━━━ Data extract ━━━
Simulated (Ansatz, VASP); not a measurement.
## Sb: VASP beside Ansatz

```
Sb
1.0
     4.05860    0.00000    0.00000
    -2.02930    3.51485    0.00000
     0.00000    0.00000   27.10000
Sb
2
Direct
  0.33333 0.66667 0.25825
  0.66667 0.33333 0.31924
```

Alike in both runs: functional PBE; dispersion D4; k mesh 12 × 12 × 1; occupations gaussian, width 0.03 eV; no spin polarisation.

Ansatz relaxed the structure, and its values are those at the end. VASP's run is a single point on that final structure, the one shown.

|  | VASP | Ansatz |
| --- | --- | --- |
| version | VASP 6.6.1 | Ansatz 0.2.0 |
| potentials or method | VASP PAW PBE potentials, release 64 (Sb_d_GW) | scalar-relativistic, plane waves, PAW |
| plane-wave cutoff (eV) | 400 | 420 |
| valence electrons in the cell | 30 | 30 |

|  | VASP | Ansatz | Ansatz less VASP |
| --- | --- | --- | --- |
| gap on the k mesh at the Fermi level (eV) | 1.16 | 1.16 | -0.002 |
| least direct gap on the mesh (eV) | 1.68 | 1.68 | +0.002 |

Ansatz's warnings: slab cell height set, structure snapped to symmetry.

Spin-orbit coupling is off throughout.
━━━

◆ Exercise ◆
Everything from the first line of the records through the line containing "Ansatz's warnings: slab" is to be set down exactly, while later lines are left out.

◆ Expected answer ◆
Simulated (Ansatz, VASP); not a measurement.
## Sb: VASP beside Ansatz

```
Sb
1.0
     4.05860    0.00000    0.00000
    -2.02930    3.51485    0.00000
     0.00000    0.00000   27.10000
Sb
2
Direct
  0.33333 0.66667 0.25825
  0.66667 0.33333 0.31924
```

Alike in both runs: functional PBE; dispersion D4; k mesh 12 × 12 × 1; occupations gaussian, width 0.03 eV; no spin polarisation.

Ansatz relaxed the structure, and its values are those at the end. VASP's run is a single point on that final structure, the one shown.

|  | VASP | Ansatz |
| --- | --- | --- |
| version | VASP 6.6.1 | Ansatz 0.2.0 |
| potentials or method | VASP PAW PBE potentials, release 64 (Sb_d_GW) | scalar-relativistic, plane waves, PAW |
| plane-wave cutoff (eV) | 400 | 420 |
| valence electrons in the cell | 30 | 30 |

|  | VASP | Ansatz | Ansatz less VASP |
| --- | --- | --- | --- |
| gap on the k mesh at the Fermi level (eV) | 1.16 | 1.16 | -0.002 |
| least direct gap on the mesh (eV) | 1.68 | 1.68 | +0.002 |

Ansatz's warnings: slab cell height set, structure snapped to symmetry.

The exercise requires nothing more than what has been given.